• • • •

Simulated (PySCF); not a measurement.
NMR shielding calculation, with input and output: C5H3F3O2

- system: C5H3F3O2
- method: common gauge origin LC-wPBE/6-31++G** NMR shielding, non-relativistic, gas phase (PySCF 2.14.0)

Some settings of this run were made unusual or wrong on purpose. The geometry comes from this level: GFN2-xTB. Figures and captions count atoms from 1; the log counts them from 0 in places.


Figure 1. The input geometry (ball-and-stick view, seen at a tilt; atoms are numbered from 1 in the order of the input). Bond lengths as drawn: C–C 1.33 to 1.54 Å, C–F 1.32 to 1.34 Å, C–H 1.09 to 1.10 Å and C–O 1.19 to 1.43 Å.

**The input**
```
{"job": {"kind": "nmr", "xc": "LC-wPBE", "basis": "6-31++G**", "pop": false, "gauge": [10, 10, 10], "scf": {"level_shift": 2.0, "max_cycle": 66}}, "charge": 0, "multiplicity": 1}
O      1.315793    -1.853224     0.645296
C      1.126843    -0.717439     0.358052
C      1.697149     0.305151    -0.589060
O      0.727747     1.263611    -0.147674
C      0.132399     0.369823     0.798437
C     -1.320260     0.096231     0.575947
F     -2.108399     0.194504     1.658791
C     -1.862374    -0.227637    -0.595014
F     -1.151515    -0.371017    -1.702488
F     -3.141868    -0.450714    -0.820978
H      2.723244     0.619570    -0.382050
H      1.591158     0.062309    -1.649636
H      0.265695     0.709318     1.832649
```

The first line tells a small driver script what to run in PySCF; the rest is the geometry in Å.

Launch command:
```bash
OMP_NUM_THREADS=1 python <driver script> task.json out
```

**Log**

• • • •

Task item
Give again, exactly as written, the lines running from the first line of the data above through the line that contains "- method: common".

Written answer
Simulated (PySCF); not a measurement.
NMR shielding calculation, with input and output: C5H3F3O2

- system: C5H3F3O2
- method: common gauge origin LC-wPBE/6-31++G** NMR shielding, non-relativistic, gas phase (PySCF 2.14.0)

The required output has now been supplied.